- ASSIGNED TASK
Your task is to copy the lines of the data below from the line holding "Aim: how near" through the line holding "It takes space", inclusive, exactly and with nothing added.

- SOURCE MATERIAL
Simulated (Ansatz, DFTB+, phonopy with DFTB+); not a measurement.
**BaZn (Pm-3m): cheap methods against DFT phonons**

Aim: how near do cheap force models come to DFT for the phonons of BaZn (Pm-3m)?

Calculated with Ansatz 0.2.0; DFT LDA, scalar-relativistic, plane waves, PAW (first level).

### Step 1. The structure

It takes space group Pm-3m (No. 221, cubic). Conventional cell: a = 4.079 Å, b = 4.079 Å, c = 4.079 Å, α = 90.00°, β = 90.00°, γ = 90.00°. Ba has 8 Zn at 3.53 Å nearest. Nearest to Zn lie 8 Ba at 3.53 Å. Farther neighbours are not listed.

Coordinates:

- EXERCISE ANSWER
Aim: how near do cheap force models come to DFT for the phonons of BaZn (Pm-3m)?

Calculated with Ansatz 0.2.0; DFT LDA, scalar-relativistic, plane waves, PAW (first level).

### Step 1. The structure

It takes space group Pm-3m (No. 221, cubic). Conventional cell: a = 4.079 Å, b = 4.079 Å, c = 4.079 Å, α = 90.00°, β = 90.00°, γ = 90.00°. Ba has 8 Zn at 3.53 Å nearest. Nearest to Zn lie 8 Ba at 3.53 Å. Farther neighbours are not listed.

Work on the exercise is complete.